* DATASET EXCERPTS *
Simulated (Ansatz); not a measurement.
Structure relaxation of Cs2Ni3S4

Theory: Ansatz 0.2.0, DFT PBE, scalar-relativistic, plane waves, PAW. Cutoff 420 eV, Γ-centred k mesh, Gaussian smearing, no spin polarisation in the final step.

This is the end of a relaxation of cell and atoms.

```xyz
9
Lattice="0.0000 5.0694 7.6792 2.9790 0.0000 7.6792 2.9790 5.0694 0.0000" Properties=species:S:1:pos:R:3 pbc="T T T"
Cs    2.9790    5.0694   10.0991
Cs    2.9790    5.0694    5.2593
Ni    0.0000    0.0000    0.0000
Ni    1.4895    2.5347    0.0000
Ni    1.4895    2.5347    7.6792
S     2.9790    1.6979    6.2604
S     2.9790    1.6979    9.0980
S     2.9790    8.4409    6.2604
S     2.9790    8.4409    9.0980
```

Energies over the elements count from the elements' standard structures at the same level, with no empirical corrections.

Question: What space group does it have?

* ASSIGNED TASK *
Transcribe, exactly as written, all lines of the entries above from the first to the one containing "Energies over the", and no more.

* EXPECTED ANSWER *
Simulated (Ansatz); not a measurement.
Structure relaxation of Cs2Ni3S4

Theory: Ansatz 0.2.0, DFT PBE, scalar-relativistic, plane waves, PAW. Cutoff 420 eV, Γ-centred k mesh, Gaussian smearing, no spin polarisation in the final step.

This is the end of a relaxation of cell and atoms.

```xyz
9
Lattice="0.0000 5.0694 7.6792 2.9790 0.0000 7.6792 2.9790 5.0694 0.0000" Properties=species:S:1:pos:R:3 pbc="T T T"
Cs    2.9790    5.0694   10.0991
Cs    2.9790    5.0694    5.2593
Ni    0.0000    0.0000    0.0000
Ni    1.4895    2.5347    0.0000
Ni    1.4895    2.5347    7.6792
S     2.9790    1.6979    6.2604
S     2.9790    1.6979    9.0980
S     2.9790    8.4409    6.2604
S     2.9790    8.4409    9.0980
```

Energies over the elements count from the elements' standard structures at the same level, with no empirical corrections.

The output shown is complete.